- **ASSIGNED TASK**:
The answer must be every record below, repeated exactly.

*** Begin section ***

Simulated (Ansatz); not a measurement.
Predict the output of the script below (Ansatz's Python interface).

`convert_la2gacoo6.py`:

*** End section ***

- **TASK RESPONSE**:
Simulated (Ansatz); not a measurement.
Predict the output of the script below (Ansatz's Python interface).

`convert_la2gacoo6.py`:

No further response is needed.